• _SUPPLIED RECORDS_
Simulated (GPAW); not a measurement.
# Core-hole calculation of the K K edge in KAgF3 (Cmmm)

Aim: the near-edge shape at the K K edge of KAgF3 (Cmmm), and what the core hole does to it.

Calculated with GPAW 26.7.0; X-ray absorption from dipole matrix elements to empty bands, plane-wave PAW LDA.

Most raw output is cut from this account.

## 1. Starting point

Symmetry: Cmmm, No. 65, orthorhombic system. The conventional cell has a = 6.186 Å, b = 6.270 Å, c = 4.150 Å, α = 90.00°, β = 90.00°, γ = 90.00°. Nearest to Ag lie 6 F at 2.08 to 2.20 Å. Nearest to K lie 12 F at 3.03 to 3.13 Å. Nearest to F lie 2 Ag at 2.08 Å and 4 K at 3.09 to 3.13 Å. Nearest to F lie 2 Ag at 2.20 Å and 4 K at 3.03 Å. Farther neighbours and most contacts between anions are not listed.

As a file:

• _REQUIREMENT_
The listing above must be transcribed exactly, line by line.

• _YOUR RESPONSE_
Simulated (GPAW); not a measurement.
# Core-hole calculation of the K K edge in KAgF3 (Cmmm)

Aim: the near-edge shape at the K K edge of KAgF3 (Cmmm), and what the core hole does to it.

Calculated with GPAW 26.7.0; X-ray absorption from dipole matrix elements to empty bands, plane-wave PAW LDA.

Most raw output is cut from this account.

## 1. Starting point

Symmetry: Cmmm, No. 65, orthorhombic system. The conventional cell has a = 6.186 Å, b = 6.270 Å, c = 4.150 Å, α = 90.00°, β = 90.00°, γ = 90.00°. Nearest to Ag lie 6 F at 2.08 to 2.20 Å. Nearest to K lie 12 F at 3.03 to 3.13 Å. Nearest to F lie 2 Ag at 2.08 Å and 4 K at 3.09 to 3.13 Å. Nearest to F lie 2 Ag at 2.20 Å and 4 K at 3.03 Å. Farther neighbours and most contacts between anions are not listed.

As a file:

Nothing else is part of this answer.